PROVIDED RECORDS =
===

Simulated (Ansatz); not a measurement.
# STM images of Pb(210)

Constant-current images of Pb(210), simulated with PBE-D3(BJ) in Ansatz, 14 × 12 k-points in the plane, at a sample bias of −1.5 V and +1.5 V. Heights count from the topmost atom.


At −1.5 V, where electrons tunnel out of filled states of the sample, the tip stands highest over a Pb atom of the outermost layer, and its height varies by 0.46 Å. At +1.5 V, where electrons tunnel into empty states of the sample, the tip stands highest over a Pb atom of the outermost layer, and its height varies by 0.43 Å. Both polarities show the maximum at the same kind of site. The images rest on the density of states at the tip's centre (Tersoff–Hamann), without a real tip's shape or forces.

===

WORK ORDER =
Set down the full listing once more, exactly as written.

ANSWER AREA =
Simulated (Ansatz); not a measurement.
# STM images of Pb(210)

Constant-current images of Pb(210), simulated with PBE-D3(BJ) in Ansatz, 14 × 12 k-points in the plane, at a sample bias of −1.5 V and +1.5 V. Heights count from the topmost atom.


At −1.5 V, where electrons tunnel out of filled states of the sample, the tip stands highest over a Pb atom of the outermost layer, and its height varies by 0.46 Å. At +1.5 V, where electrons tunnel into empty states of the sample, the tip stands highest over a Pb atom of the outermost layer, and its height varies by 0.43 Å. Both polarities show the maximum at the same kind of site. The images rest on the density of states at the tip's centre (Tersoff–Hamann), without a real tip's shape or forces.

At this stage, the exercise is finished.